**DATA FOR REVIEW**
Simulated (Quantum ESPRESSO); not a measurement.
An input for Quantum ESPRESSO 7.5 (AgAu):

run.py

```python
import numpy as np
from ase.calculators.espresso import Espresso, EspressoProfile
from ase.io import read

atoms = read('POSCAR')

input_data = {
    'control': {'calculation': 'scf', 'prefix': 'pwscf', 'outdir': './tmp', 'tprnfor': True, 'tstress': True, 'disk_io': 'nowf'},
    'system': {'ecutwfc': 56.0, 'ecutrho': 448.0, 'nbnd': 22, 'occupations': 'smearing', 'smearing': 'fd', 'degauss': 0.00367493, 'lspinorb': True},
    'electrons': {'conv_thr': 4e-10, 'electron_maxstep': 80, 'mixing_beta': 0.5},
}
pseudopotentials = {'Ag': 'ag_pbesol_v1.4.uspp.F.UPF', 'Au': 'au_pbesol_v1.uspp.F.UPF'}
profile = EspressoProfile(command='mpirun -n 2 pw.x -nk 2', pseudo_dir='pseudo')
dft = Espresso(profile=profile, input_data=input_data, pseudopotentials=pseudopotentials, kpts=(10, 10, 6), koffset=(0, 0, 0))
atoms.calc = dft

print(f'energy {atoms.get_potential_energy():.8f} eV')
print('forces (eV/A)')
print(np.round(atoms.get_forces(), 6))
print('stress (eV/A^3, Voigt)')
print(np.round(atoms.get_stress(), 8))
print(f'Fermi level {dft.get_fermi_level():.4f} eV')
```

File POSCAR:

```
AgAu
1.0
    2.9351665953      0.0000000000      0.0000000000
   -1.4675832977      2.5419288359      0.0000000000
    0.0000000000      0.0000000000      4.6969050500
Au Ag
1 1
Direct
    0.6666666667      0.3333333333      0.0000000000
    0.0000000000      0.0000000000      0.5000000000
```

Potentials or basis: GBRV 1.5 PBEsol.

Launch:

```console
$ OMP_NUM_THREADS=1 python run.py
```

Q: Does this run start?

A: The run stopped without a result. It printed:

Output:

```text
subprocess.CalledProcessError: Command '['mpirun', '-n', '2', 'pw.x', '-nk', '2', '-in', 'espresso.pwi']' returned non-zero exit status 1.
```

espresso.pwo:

**WORK TASK**
Up to and including the line with "Potentials or basis: GBRV 1.5 PBEsol.", please return the records exactly, beginning from their first line.

**EXERCISE RESULT**
Simulated (Quantum ESPRESSO); not a measurement.
An input for Quantum ESPRESSO 7.5 (AgAu):

run.py

```python
import numpy as np
from ase.calculators.espresso import Espresso, EspressoProfile
from ase.io import read

atoms = read('POSCAR')

input_data = {
    'control': {'calculation': 'scf', 'prefix': 'pwscf', 'outdir': './tmp', 'tprnfor': True, 'tstress': True, 'disk_io': 'nowf'},
    'system': {'ecutwfc': 56.0, 'ecutrho': 448.0, 'nbnd': 22, 'occupations': 'smearing', 'smearing': 'fd', 'degauss': 0.00367493, 'lspinorb': True},
    'electrons': {'conv_thr': 4e-10, 'electron_maxstep': 80, 'mixing_beta': 0.5},
}
pseudopotentials = {'Ag': 'ag_pbesol_v1.4.uspp.F.UPF', 'Au': 'au_pbesol_v1.uspp.F.UPF'}
profile = EspressoProfile(command='mpirun -n 2 pw.x -nk 2', pseudo_dir='pseudo')
dft = Espresso(profile=profile, input_data=input_data, pseudopotentials=pseudopotentials, kpts=(10, 10, 6), koffset=(0, 0, 0))
atoms.calc = dft

print(f'energy {atoms.get_potential_energy():.8f} eV')
print('forces (eV/A)')
print(np.round(atoms.get_forces(), 6))
print('stress (eV/A^3, Voigt)')
print(np.round(atoms.get_stress(), 8))
print(f'Fermi level {dft.get_fermi_level():.4f} eV')
```

File POSCAR:

```
AgAu
1.0
    2.9351665953      0.0000000000      0.0000000000
   -1.4675832977      2.5419288359      0.0000000000
    0.0000000000      0.0000000000      4.6969050500
Au Ag
1 1
Direct
    0.6666666667      0.3333333333      0.0000000000
    0.0000000000      0.0000000000      0.5000000000
```

Potentials or basis: GBRV 1.5 PBEsol.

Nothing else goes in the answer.